## Task item
Restate word for word the entries below, starting with the line with "The cell's shortest repeat is 11.7 Å." and continuing through the line with "One layer is". Include both of those lines and no others.

=== Data extract ===
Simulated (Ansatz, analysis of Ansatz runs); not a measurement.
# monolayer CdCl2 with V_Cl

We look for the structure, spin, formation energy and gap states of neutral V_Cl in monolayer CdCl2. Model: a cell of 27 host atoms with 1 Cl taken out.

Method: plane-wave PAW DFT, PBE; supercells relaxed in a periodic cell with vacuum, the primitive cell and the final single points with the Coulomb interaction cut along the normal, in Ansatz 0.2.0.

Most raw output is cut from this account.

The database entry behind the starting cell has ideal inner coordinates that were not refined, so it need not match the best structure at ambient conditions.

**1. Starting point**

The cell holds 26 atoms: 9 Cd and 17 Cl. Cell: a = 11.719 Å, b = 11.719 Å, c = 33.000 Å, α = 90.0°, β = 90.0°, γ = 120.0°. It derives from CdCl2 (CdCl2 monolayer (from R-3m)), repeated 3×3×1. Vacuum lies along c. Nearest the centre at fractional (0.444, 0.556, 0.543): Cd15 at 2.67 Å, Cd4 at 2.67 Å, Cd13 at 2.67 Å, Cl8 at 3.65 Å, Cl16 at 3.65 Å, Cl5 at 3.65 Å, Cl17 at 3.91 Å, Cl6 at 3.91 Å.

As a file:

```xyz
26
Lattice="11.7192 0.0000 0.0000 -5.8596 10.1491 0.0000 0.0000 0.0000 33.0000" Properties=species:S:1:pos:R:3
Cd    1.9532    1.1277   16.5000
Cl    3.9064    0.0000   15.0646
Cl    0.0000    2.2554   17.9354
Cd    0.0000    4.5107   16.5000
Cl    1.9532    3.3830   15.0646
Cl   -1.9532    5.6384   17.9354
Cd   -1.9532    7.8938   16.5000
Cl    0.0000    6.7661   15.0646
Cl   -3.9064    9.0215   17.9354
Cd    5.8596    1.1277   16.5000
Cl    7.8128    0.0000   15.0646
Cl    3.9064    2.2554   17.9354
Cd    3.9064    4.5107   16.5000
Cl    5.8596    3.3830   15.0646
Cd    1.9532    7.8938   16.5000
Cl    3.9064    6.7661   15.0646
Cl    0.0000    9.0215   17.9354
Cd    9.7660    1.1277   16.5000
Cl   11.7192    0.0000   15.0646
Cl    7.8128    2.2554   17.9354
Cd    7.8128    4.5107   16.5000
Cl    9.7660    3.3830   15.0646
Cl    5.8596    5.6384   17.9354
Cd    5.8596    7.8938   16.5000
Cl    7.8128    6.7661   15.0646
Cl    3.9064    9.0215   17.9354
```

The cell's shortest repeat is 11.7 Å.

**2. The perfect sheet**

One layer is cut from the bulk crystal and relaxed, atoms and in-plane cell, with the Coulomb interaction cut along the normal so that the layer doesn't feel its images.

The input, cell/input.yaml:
===

## Task output
The cell's shortest repeat is 11.7 Å.

**2. The perfect sheet**

One layer is cut from the bulk crystal and relaxed, atoms and in-plane cell, with the Coulomb interaction cut along the normal so that the layer doesn't feel its images.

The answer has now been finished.